▸ **REQUIRED ACTION**
All lines before the one containing "The state with 1 μB lies lower, by 4.48 eV.", plus that line itself, are to be printed exactly as they appear below.

==============================

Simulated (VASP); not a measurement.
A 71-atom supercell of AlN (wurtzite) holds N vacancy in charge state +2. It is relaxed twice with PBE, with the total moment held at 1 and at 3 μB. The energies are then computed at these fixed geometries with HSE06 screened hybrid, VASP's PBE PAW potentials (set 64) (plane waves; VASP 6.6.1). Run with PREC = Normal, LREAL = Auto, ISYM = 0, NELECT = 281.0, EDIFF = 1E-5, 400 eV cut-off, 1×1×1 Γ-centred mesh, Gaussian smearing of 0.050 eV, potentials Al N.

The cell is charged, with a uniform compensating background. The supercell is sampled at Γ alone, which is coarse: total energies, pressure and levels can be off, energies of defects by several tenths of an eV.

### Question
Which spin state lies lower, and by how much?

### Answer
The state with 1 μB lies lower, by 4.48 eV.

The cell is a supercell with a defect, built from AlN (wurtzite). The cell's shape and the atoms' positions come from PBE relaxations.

==============================

▸ **WRITTEN ANSWER**
Simulated (VASP); not a measurement.
A 71-atom supercell of AlN (wurtzite) holds N vacancy in charge state +2. It is relaxed twice with PBE, with the total moment held at 1 and at 3 μB. The energies are then computed at these fixed geometries with HSE06 screened hybrid, VASP's PBE PAW potentials (set 64) (plane waves; VASP 6.6.1). Run with PREC = Normal, LREAL = Auto, ISYM = 0, NELECT = 281.0, EDIFF = 1E-5, 400 eV cut-off, 1×1×1 Γ-centred mesh, Gaussian smearing of 0.050 eV, potentials Al N.

The cell is charged, with a uniform compensating background. The supercell is sampled at Γ alone, which is coarse: total energies, pressure and levels can be off, energies of defects by several tenths of an eV.

### Question
Which spin state lies lower, and by how much?

### Answer
The state with 1 μB lies lower, by 4.48 eV.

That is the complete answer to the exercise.